- - -

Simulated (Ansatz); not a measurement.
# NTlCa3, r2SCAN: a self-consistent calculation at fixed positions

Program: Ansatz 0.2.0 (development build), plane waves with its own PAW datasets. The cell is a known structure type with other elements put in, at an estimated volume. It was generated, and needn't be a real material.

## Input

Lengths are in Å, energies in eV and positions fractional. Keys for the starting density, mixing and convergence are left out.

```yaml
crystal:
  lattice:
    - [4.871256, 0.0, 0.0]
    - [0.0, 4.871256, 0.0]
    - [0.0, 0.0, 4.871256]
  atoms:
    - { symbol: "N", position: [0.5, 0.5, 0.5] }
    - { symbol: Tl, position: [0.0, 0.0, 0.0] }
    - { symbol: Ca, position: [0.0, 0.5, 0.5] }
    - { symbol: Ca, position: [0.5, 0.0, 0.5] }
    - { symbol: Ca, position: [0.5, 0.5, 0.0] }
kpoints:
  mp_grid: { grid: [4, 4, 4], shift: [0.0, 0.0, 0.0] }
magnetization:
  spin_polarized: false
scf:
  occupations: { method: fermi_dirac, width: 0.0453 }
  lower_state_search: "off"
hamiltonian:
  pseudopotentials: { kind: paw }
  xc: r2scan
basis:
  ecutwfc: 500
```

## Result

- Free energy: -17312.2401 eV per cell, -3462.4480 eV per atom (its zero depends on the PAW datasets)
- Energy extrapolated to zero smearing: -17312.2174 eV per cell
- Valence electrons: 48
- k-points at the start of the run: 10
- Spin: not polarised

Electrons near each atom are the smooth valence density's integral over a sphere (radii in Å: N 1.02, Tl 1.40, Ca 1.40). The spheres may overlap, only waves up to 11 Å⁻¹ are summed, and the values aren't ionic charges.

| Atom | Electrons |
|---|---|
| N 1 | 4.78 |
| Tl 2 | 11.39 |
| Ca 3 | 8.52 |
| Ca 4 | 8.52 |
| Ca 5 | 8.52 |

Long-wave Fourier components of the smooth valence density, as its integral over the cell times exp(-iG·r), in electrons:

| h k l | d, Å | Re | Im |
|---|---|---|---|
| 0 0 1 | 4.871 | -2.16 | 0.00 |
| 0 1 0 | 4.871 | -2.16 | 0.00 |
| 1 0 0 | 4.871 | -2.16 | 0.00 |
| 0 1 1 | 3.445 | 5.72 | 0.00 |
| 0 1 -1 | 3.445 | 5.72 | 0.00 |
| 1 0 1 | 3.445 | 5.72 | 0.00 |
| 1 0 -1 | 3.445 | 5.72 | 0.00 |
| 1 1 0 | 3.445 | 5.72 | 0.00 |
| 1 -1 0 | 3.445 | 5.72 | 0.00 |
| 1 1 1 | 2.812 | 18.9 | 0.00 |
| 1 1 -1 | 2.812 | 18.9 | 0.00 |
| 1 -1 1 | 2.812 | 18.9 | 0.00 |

- - -

When you answer, output each line of the data exactly as given, from its first line up to and including the one with "Lengths are in".

## [YOUR RESPONSE]
Simulated (Ansatz); not a measurement.
# NTlCa3, r2SCAN: a self-consistent calculation at fixed positions

Program: Ansatz 0.2.0 (development build), plane waves with its own PAW datasets. The cell is a known structure type with other elements put in, at an estimated volume. It was generated, and needn't be a real material.

## Input

Lengths are in Å, energies in eV and positions fractional. Keys for the starting density, mixing and convergence are left out.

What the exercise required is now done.